* Entries shown *
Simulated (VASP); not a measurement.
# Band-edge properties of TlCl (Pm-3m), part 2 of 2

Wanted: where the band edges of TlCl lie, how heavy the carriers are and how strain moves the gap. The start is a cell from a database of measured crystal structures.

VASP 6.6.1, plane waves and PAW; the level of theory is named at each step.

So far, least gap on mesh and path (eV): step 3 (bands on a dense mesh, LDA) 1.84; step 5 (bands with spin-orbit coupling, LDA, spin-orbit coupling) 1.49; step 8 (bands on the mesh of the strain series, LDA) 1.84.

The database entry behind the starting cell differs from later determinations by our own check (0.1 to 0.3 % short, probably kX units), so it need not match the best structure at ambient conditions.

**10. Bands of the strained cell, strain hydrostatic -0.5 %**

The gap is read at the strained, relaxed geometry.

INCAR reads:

* Brief *
Repeat all of the data exactly.

* Exercise result *
Simulated (VASP); not a measurement.
# Band-edge properties of TlCl (Pm-3m), part 2 of 2

Wanted: where the band edges of TlCl lie, how heavy the carriers are and how strain moves the gap. The start is a cell from a database of measured crystal structures.

VASP 6.6.1, plane waves and PAW; the level of theory is named at each step.

So far, least gap on mesh and path (eV): step 3 (bands on a dense mesh, LDA) 1.84; step 5 (bands with spin-orbit coupling, LDA, spin-orbit coupling) 1.49; step 8 (bands on the mesh of the strain series, LDA) 1.84.

The database entry behind the starting cell differs from later determinations by our own check (0.1 to 0.3 % short, probably kX units), so it need not match the best structure at ambient conditions.

**10. Bands of the strained cell, strain hydrostatic -0.5 %**

The gap is read at the strained, relaxed geometry.

INCAR reads:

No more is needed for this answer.